### Work item:
Start to finish, repeat the records exactly.

### Extracted information:
..............................
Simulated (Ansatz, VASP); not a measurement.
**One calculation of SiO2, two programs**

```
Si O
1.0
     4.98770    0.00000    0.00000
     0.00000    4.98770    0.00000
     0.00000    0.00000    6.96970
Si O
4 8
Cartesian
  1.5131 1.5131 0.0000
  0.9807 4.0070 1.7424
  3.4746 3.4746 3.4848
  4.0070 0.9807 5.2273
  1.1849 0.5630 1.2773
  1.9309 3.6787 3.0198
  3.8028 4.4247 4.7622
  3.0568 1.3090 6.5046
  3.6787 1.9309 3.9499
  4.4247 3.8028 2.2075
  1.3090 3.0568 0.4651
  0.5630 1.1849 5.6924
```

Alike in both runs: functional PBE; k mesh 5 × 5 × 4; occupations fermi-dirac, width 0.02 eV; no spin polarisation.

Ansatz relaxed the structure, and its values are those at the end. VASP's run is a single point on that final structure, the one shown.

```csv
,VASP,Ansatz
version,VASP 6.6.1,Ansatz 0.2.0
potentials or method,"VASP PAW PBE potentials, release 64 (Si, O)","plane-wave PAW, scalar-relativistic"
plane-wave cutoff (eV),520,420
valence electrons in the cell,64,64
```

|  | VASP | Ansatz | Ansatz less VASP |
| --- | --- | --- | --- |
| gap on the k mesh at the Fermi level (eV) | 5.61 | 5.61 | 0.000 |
..............................

### Answer space:
Simulated (Ansatz, VASP); not a measurement.
**One calculation of SiO2, two programs**

```
Si O
1.0
     4.98770    0.00000    0.00000
     0.00000    4.98770    0.00000
     0.00000    0.00000    6.96970
Si O
4 8
Cartesian
  1.5131 1.5131 0.0000
  0.9807 4.0070 1.7424
  3.4746 3.4746 3.4848
  4.0070 0.9807 5.2273
  1.1849 0.5630 1.2773
  1.9309 3.6787 3.0198
  3.8028 4.4247 4.7622
  3.0568 1.3090 6.5046
  3.6787 1.9309 3.9499
  4.4247 3.8028 2.2075
  1.3090 3.0568 0.4651
  0.5630 1.1849 5.6924
```

Alike in both runs: functional PBE; k mesh 5 × 5 × 4; occupations fermi-dirac, width 0.02 eV; no spin polarisation.

Ansatz relaxed the structure, and its values are those at the end. VASP's run is a single point on that final structure, the one shown.

```csv
,VASP,Ansatz
version,VASP 6.6.1,Ansatz 0.2.0
potentials or method,"VASP PAW PBE potentials, release 64 (Si, O)","plane-wave PAW, scalar-relativistic"
plane-wave cutoff (eV),520,420
valence electrons in the cell,64,64
```

|  | VASP | Ansatz | Ansatz less VASP |
| --- | --- | --- | --- |
| gap on the k mesh at the Fermi level (eV) | 5.61 | 5.61 | 0.000 |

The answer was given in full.